EXCERPTED RECORDS Start Marker
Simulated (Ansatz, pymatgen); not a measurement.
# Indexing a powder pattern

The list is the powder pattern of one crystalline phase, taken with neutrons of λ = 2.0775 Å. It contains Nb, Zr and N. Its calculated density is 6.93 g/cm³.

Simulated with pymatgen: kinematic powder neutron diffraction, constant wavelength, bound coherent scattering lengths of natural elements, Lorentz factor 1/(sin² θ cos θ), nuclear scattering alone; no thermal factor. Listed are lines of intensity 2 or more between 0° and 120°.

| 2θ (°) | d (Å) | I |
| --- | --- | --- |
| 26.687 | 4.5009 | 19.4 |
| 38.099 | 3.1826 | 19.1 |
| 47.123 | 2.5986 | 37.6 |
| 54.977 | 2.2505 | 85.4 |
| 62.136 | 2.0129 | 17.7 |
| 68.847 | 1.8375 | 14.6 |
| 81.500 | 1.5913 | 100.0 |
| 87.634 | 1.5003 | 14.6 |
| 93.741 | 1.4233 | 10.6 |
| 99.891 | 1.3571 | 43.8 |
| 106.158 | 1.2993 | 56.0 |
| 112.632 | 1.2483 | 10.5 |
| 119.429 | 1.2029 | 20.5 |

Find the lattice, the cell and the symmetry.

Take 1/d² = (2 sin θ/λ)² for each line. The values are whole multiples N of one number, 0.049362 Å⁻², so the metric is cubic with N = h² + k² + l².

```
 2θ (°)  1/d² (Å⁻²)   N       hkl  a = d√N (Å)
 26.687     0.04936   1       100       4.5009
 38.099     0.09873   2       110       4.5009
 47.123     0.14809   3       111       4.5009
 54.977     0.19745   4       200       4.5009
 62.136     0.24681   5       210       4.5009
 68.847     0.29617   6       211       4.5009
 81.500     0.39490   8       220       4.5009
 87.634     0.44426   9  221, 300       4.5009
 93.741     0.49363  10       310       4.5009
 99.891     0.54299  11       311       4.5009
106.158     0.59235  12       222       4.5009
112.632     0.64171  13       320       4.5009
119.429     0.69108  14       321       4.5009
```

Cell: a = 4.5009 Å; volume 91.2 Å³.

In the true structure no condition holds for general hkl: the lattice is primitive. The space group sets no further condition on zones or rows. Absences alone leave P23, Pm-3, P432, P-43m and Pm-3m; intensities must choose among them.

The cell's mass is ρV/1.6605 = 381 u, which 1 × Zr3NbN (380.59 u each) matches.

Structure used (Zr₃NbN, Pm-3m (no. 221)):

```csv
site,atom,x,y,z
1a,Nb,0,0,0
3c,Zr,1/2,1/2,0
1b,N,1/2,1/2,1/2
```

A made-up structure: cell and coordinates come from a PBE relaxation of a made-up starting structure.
EXCERPTED RECORDS End Marker

* WORK ITEM: Using the records above, repeat exactly the lines from the first one through the line with "Cell: a = 4.5009 Å; volume 91.2 Å³.".

* REPLY:
Simulated (Ansatz, pymatgen); not a measurement.
# Indexing a powder pattern

The list is the powder pattern of one crystalline phase, taken with neutrons of λ = 2.0775 Å. It contains Nb, Zr and N. Its calculated density is 6.93 g/cm³.

Simulated with pymatgen: kinematic powder neutron diffraction, constant wavelength, bound coherent scattering lengths of natural elements, Lorentz factor 1/(sin² θ cos θ), nuclear scattering alone; no thermal factor. Listed are lines of intensity 2 or more between 0° and 120°.

| 2θ (°) | d (Å) | I |
| --- | --- | --- |
| 26.687 | 4.5009 | 19.4 |
| 38.099 | 3.1826 | 19.1 |
| 47.123 | 2.5986 | 37.6 |
| 54.977 | 2.2505 | 85.4 |
| 62.136 | 2.0129 | 17.7 |
| 68.847 | 1.8375 | 14.6 |
| 81.500 | 1.5913 | 100.0 |
| 87.634 | 1.5003 | 14.6 |
| 93.741 | 1.4233 | 10.6 |
| 99.891 | 1.3571 | 43.8 |
| 106.158 | 1.2993 | 56.0 |
| 112.632 | 1.2483 | 10.5 |
| 119.429 | 1.2029 | 20.5 |

Find the lattice, the cell and the symmetry.

Take 1/d² = (2 sin θ/λ)² for each line. The values are whole multiples N of one number, 0.049362 Å⁻², so the metric is cubic with N = h² + k² + l².

```
 2θ (°)  1/d² (Å⁻²)   N       hkl  a = d√N (Å)
 26.687     0.04936   1       100       4.5009
 38.099     0.09873   2       110       4.5009
 47.123     0.14809   3       111       4.5009
 54.977     0.19745   4       200       4.5009
 62.136     0.24681   5       210       4.5009
 68.847     0.29617   6       211       4.5009
 81.500     0.39490   8       220       4.5009
 87.634     0.44426   9  221, 300       4.5009
 93.741     0.49363  10       310       4.5009
 99.891     0.54299  11       311       4.5009
106.158     0.59235  12       222       4.5009
112.632     0.64171  13       320       4.5009
119.429     0.69108  14       321       4.5009
```

Cell: a = 4.5009 Å; volume 91.2 Å³.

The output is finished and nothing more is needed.